REQUIREMENT:
Output exactly the lines that run from the top of the entries to the line holding "- The A1g mode", including both of those lines.

[Opening MATERIAL SUPPLIED section]
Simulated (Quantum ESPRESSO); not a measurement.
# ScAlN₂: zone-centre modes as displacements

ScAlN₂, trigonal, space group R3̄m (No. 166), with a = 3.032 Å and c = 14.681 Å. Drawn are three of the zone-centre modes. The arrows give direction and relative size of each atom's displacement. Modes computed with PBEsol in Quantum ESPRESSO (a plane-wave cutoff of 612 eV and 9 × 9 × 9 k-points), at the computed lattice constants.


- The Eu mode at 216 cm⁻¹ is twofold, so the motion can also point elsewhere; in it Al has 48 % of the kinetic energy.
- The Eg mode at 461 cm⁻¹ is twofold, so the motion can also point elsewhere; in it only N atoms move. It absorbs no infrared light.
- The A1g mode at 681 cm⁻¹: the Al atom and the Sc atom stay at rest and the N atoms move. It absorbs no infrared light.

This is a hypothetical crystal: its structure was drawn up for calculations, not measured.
[Closing MATERIAL SUPPLIED section]

TASK RESPONSE:
Simulated (Quantum ESPRESSO); not a measurement.
# ScAlN₂: zone-centre modes as displacements

ScAlN₂, trigonal, space group R3̄m (No. 166), with a = 3.032 Å and c = 14.681 Å. Drawn are three of the zone-centre modes. The arrows give direction and relative size of each atom's displacement. Modes computed with PBEsol in Quantum ESPRESSO (a plane-wave cutoff of 612 eV and 9 × 9 × 9 k-points), at the computed lattice constants.


- The Eu mode at 216 cm⁻¹ is twofold, so the motion can also point elsewhere; in it Al has 48 % of the kinetic energy.
- The Eg mode at 461 cm⁻¹ is twofold, so the motion can also point elsewhere; in it only N atoms move. It absorbs no infrared light.
- The A1g mode at 681 cm⁻¹: the Al atom and the Sc atom stay at rest and the N atoms move. It absorbs no infrared light.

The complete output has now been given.